ASSIGNED TASK: Each line of the material must reappear unchanged in the answer.

INPUT DATA:
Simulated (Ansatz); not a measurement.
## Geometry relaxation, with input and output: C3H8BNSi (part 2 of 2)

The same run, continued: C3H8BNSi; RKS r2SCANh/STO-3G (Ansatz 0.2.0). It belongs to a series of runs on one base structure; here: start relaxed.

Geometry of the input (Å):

ANSWER SPACE:
Simulated (Ansatz); not a measurement.
## Geometry relaxation, with input and output: C3H8BNSi (part 2 of 2)

The same run, continued: C3H8BNSi; RKS r2SCANh/STO-3G (Ansatz 0.2.0). It belongs to a series of runs on one base structure; here: start relaxed.

Geometry of the input (Å):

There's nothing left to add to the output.